Study material:
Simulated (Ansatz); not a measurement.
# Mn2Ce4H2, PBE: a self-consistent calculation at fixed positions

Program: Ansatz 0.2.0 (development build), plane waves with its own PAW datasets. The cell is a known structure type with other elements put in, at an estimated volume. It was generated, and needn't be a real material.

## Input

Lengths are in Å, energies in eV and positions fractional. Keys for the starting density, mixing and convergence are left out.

Assigned task: Print all the material, keeping every line identical to the original.

Answer box:
Simulated (Ansatz); not a measurement.
# Mn2Ce4H2, PBE: a self-consistent calculation at fixed positions

Program: Ansatz 0.2.0 (development build), plane waves with its own PAW datasets. The cell is a known structure type with other elements put in, at an estimated volume. It was generated, and needn't be a real material.

## Input

Lengths are in Å, energies in eV and positions fractional. Keys for the starting density, mixing and convergence are left out.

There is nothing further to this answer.